Source data >>
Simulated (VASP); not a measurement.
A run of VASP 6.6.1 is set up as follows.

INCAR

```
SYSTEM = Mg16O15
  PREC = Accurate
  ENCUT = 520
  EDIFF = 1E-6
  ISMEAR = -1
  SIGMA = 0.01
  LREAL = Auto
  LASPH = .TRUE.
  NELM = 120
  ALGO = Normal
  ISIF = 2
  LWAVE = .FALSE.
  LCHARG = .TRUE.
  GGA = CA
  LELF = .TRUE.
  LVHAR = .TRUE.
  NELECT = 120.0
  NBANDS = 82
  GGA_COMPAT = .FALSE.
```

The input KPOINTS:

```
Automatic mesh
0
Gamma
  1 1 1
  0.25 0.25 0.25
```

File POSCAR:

Work task >> All of the data above needs to be written out exactly.

Written response >>
Simulated (VASP); not a measurement.
A run of VASP 6.6.1 is set up as follows.

INCAR

```
SYSTEM = Mg16O15
  PREC = Accurate
  ENCUT = 520
  EDIFF = 1E-6
  ISMEAR = -1
  SIGMA = 0.01
  LREAL = Auto
  LASPH = .TRUE.
  NELM = 120
  ALGO = Normal
  ISIF = 2
  LWAVE = .FALSE.
  LCHARG = .TRUE.
  GGA = CA
  LELF = .TRUE.
  LVHAR = .TRUE.
  NELECT = 120.0
  NBANDS = 82
  GGA_COMPAT = .FALSE.
```

The input KPOINTS:

```
Automatic mesh
0
Gamma
  1 1 1
  0.25 0.25 0.25
```

File POSCAR:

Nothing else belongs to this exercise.